**Information supplied:**
____________
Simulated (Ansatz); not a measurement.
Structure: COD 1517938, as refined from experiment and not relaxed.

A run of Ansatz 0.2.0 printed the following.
____________

**Activity:**
Retype the records above exactly, so that no line differs from its source.

**Answer box:**
Simulated (Ansatz); not a measurement.
Structure: COD 1517938, as refined from experiment and not relaxed.

A run of Ansatz 0.2.0 printed the following.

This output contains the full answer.